The lines from the start of the data through the line with "# SrHfN2 (ordering on rocksalt) under strain" are to be returned verbatim; all later lines are to be omitted.

━━━━━━━━━━━━━━━━━━━━
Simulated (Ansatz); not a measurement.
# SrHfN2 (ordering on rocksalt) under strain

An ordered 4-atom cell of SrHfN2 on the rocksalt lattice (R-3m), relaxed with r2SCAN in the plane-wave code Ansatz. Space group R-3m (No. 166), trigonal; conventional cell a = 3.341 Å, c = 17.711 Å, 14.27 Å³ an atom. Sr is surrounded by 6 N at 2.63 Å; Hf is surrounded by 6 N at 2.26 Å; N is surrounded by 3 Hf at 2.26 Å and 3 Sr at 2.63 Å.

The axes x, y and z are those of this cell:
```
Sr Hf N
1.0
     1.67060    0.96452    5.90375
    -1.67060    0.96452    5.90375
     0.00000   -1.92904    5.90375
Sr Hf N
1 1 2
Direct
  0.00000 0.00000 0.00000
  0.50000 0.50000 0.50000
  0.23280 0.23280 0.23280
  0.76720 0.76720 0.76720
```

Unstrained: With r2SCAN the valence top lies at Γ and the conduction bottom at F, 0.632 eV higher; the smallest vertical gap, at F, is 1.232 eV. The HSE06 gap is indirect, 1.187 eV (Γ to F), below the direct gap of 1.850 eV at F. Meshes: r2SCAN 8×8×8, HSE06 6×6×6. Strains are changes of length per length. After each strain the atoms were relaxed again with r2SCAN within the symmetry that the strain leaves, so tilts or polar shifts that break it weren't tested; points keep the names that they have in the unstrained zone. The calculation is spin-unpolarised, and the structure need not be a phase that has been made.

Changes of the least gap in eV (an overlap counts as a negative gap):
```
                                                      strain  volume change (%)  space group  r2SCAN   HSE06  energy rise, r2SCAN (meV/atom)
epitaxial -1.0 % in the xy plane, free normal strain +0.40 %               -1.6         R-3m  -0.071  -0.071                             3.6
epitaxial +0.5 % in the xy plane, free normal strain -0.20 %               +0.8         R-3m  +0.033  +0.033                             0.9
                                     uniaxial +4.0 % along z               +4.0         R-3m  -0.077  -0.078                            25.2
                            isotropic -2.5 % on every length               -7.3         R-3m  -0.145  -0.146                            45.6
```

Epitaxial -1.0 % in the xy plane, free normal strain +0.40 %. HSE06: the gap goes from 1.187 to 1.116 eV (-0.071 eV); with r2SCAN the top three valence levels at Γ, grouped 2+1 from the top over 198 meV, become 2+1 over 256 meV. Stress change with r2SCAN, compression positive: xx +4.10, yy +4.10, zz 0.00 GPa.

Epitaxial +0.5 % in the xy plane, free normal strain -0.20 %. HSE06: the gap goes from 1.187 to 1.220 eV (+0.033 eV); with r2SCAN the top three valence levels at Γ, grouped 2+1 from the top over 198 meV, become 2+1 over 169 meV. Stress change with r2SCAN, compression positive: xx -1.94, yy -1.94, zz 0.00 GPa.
━━━━━━━━━━━━━━━━━━━━

Written solution –
Simulated (Ansatz); not a measurement.
# SrHfN2 (ordering on rocksalt) under strain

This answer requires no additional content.